▶ Available data
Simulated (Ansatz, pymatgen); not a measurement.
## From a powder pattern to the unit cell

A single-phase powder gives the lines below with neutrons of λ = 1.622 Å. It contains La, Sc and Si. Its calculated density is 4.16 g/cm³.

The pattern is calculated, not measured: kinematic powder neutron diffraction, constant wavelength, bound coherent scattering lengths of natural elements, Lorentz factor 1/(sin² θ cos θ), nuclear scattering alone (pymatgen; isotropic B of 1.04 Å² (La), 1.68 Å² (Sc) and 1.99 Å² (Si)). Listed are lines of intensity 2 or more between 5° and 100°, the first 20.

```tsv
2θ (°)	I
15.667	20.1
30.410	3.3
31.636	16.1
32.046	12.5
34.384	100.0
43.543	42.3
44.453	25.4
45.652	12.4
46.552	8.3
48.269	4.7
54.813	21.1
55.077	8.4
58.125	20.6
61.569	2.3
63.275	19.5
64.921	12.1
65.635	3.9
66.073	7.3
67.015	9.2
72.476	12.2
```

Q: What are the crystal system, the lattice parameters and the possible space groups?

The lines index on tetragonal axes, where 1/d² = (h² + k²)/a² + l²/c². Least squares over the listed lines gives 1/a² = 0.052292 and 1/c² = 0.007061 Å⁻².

▶ Work order
Output every entry shown above, exactly.

▶ Result
Simulated (Ansatz, pymatgen); not a measurement.
## From a powder pattern to the unit cell

A single-phase powder gives the lines below with neutrons of λ = 1.622 Å. It contains La, Sc and Si. Its calculated density is 4.16 g/cm³.

The pattern is calculated, not measured: kinematic powder neutron diffraction, constant wavelength, bound coherent scattering lengths of natural elements, Lorentz factor 1/(sin² θ cos θ), nuclear scattering alone (pymatgen; isotropic B of 1.04 Å² (La), 1.68 Å² (Sc) and 1.99 Å² (Si)). Listed are lines of intensity 2 or more between 5° and 100°, the first 20.

```tsv
2θ (°)	I
15.667	20.1
30.410	3.3
31.636	16.1
32.046	12.5
34.384	100.0
43.543	42.3
44.453	25.4
45.652	12.4
46.552	8.3
48.269	4.7
54.813	21.1
55.077	8.4
58.125	20.6
61.569	2.3
63.275	19.5
64.921	12.1
65.635	3.9
66.073	7.3
67.015	9.2
72.476	12.2
```

Q: What are the crystal system, the lattice parameters and the possible space groups?

The lines index on tetragonal axes, where 1/d² = (h² + k²)/a² + l²/c². Least squares over the listed lines gives 1/a² = 0.052292 and 1/c² = 0.007061 Å⁻².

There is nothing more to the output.